→ Dataset entries:
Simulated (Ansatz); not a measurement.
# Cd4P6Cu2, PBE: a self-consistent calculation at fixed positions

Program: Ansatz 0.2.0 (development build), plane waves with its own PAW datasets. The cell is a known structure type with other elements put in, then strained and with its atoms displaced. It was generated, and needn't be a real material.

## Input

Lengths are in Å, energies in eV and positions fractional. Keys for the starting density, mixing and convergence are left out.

→ Exercise:
Print, from the entries above, the line with "# Cd4P6Cu2, PBE: a", the line with "Program: Ansatz 0.2.0" and all lines between them, exactly and with nothing else.

→ Answer box:
# Cd4P6Cu2, PBE: a self-consistent calculation at fixed positions

Program: Ansatz 0.2.0 (development build), plane waves with its own PAW datasets. The cell is a known structure type with other elements put in, then strained and with its atoms displaced. It was generated, and needn't be a real material.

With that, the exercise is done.